Go through the listing and copy every line word for word.

— INFORMATION SHOWN —
=== Begin Enclosure ===
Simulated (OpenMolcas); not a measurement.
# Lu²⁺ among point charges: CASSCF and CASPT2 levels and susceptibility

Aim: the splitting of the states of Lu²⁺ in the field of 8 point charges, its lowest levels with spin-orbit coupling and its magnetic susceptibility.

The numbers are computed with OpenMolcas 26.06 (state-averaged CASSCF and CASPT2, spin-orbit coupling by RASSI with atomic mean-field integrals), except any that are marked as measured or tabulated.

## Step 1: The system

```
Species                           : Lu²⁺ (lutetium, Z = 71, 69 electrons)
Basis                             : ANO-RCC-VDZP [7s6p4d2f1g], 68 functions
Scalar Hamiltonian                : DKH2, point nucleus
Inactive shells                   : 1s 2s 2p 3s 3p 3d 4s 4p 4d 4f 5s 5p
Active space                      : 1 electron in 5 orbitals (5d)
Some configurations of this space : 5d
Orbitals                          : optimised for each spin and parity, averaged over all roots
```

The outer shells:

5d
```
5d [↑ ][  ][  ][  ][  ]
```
=== End Enclosure ===

— ANSWER AREA —
Simulated (OpenMolcas); not a measurement.
# Lu²⁺ among point charges: CASSCF and CASPT2 levels and susceptibility

Aim: the splitting of the states of Lu²⁺ in the field of 8 point charges, its lowest levels with spin-orbit coupling and its magnetic susceptibility.

The numbers are computed with OpenMolcas 26.06 (state-averaged CASSCF and CASPT2, spin-orbit coupling by RASSI with atomic mean-field integrals), except any that are marked as measured or tabulated.

## Step 1: The system

```
Species                           : Lu²⁺ (lutetium, Z = 71, 69 electrons)
Basis                             : ANO-RCC-VDZP [7s6p4d2f1g], 68 functions
Scalar Hamiltonian                : DKH2, point nucleus
Inactive shells                   : 1s 2s 2p 3s 3p 3d 4s 4p 4d 4f 5s 5p
Active space                      : 1 electron in 5 orbitals (5d)
Some configurations of this space : 5d
Orbitals                          : optimised for each spin and parity, averaged over all roots
```

The outer shells:

5d
```
5d [↑ ][  ][  ][  ][  ]
```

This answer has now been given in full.